━━ EXCERPTED RECORDS ━━

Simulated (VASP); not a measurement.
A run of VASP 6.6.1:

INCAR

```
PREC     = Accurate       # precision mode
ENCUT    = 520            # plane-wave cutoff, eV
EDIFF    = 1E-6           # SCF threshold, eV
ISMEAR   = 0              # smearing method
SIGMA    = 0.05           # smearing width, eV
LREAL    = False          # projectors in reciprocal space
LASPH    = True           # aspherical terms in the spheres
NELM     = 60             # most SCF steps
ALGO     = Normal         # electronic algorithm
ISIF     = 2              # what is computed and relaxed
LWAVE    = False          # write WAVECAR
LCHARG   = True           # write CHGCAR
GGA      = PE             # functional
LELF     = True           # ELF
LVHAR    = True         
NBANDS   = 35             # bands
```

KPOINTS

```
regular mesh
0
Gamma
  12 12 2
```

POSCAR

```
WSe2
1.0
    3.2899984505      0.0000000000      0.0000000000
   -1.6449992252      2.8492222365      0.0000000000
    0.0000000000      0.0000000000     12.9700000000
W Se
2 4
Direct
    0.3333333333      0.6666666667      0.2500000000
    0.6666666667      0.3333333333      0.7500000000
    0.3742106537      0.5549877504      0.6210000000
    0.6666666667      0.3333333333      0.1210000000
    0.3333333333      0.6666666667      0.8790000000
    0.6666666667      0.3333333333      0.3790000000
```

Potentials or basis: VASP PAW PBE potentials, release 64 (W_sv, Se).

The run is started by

━━━

Output the full listing again with nothing altered.

# [RESPONSE]
Simulated (VASP); not a measurement.
A run of VASP 6.6.1:

INCAR

```
PREC     = Accurate       # precision mode
ENCUT    = 520            # plane-wave cutoff, eV
EDIFF    = 1E-6           # SCF threshold, eV
ISMEAR   = 0              # smearing method
SIGMA    = 0.05           # smearing width, eV
LREAL    = False          # projectors in reciprocal space
LASPH    = True           # aspherical terms in the spheres
NELM     = 60             # most SCF steps
ALGO     = Normal         # electronic algorithm
ISIF     = 2              # what is computed and relaxed
LWAVE    = False          # write WAVECAR
LCHARG   = True           # write CHGCAR
GGA      = PE             # functional
LELF     = True           # ELF
LVHAR    = True         
NBANDS   = 35             # bands
```

KPOINTS

```
regular mesh
0
Gamma
  12 12 2
```

POSCAR

```
WSe2
1.0
    3.2899984505      0.0000000000      0.0000000000
   -1.6449992252      2.8492222365      0.0000000000
    0.0000000000      0.0000000000     12.9700000000
W Se
2 4
Direct
    0.3333333333      0.6666666667      0.2500000000
    0.6666666667      0.3333333333      0.7500000000
    0.3742106537      0.5549877504      0.6210000000
    0.6666666667      0.3333333333      0.1210000000
    0.3333333333      0.6666666667      0.8790000000
    0.6666666667      0.3333333333      0.3790000000
```

Potentials or basis: VASP PAW PBE potentials, release 64 (W_sv, Se).

The run is started by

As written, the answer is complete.